EXERCISE: Write out the data below exactly, from its first line to the line containing "AlCdCo₃. Electron localisation", that line included.

EXTRACTED INFORMATION:
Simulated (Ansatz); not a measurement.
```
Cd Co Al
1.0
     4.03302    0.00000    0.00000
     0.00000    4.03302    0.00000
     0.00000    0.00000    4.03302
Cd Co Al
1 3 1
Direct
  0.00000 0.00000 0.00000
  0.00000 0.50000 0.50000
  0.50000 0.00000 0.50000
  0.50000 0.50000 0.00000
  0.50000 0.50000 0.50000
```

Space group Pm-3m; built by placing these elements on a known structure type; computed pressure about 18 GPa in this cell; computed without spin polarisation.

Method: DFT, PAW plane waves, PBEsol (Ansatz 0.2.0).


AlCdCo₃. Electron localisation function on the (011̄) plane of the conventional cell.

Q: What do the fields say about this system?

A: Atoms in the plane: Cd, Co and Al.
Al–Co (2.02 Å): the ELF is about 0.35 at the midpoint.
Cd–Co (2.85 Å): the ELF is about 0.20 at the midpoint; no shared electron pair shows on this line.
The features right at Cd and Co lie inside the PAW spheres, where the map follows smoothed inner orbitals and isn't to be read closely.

TASK SOLUTION:
Simulated (Ansatz); not a measurement.
```
Cd Co Al
1.0
     4.03302    0.00000    0.00000
     0.00000    4.03302    0.00000
     0.00000    0.00000    4.03302
Cd Co Al
1 3 1
Direct
  0.00000 0.00000 0.00000
  0.00000 0.50000 0.50000
  0.50000 0.00000 0.50000
  0.50000 0.50000 0.00000
  0.50000 0.50000 0.50000
```

Space group Pm-3m; built by placing these elements on a known structure type; computed pressure about 18 GPa in this cell; computed without spin polarisation.

Method: DFT, PAW plane waves, PBEsol (Ansatz 0.2.0).


AlCdCo₃. Electron localisation function on the (011̄) plane of the conventional cell.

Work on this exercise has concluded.